◆ TASK ITEM: Each line from the start of the data below through the one containing "Around each La" must be reproduced exactly.

::: PROVIDED DATA

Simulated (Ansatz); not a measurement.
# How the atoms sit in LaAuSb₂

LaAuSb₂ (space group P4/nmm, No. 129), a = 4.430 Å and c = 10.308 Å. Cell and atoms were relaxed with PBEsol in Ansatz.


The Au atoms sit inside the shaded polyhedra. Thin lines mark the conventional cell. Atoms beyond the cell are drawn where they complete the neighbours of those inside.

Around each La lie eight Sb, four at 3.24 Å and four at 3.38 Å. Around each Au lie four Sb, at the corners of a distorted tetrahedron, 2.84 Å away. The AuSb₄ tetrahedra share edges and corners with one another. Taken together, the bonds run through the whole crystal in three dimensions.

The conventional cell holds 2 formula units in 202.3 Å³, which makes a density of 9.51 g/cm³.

::::::

◆ WRITTEN ANSWER:
Simulated (Ansatz); not a measurement.
# How the atoms sit in LaAuSb₂

LaAuSb₂ (space group P4/nmm, No. 129), a = 4.430 Å and c = 10.308 Å. Cell and atoms were relaxed with PBEsol in Ansatz.


The Au atoms sit inside the shaded polyhedra. Thin lines mark the conventional cell. Atoms beyond the cell are drawn where they complete the neighbours of those inside.

Around each La lie eight Sb, four at 3.24 Å and four at 3.38 Å. Around each Au lie four Sb, at the corners of a distorted tetrahedron, 2.84 Å away. The AuSb₄ tetrahedra share edges and corners with one another. Taken together, the bonds run through the whole crystal in three dimensions.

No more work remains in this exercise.